_WORK ITEM_. Each line below is to be copied out exactly, and none may be omitted.

--- EXCERPTED RECORDS Enclosed Below ---

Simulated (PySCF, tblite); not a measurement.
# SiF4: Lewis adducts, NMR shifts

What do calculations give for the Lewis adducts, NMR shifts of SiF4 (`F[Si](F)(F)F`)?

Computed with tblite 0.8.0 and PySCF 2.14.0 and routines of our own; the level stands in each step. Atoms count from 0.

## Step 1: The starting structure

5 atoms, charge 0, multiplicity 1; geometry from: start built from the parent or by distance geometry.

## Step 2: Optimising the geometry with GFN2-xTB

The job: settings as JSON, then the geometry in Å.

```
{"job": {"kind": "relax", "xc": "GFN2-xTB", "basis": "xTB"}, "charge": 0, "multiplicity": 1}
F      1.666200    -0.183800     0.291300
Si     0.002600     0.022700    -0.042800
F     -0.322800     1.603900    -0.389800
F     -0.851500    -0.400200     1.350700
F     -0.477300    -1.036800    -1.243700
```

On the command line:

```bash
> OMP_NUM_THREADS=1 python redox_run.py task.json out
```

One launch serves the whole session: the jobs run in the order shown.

--- End of Enclosed EXCERPTED RECORDS ---

_TASK ANSWER_.
Simulated (PySCF, tblite); not a measurement.
# SiF4: Lewis adducts, NMR shifts

What do calculations give for the Lewis adducts, NMR shifts of SiF4 (`F[Si](F)(F)F`)?

Computed with tblite 0.8.0 and PySCF 2.14.0 and routines of our own; the level stands in each step. Atoms count from 0.

## Step 1: The starting structure

5 atoms, charge 0, multiplicity 1; geometry from: start built from the parent or by distance geometry.

## Step 2: Optimising the geometry with GFN2-xTB

The job: settings as JSON, then the geometry in Å.

```
{"job": {"kind": "relax", "xc": "GFN2-xTB", "basis": "xTB"}, "charge": 0, "multiplicity": 1}
F      1.666200    -0.183800     0.291300
Si     0.002600     0.022700    -0.042800
F     -0.322800     1.603900    -0.389800
F     -0.851500    -0.400200     1.350700
F     -0.477300    -1.036800    -1.243700
```

On the command line:

```bash
> OMP_NUM_THREADS=1 python redox_run.py task.json out
```

One launch serves the whole session: the jobs run in the order shown.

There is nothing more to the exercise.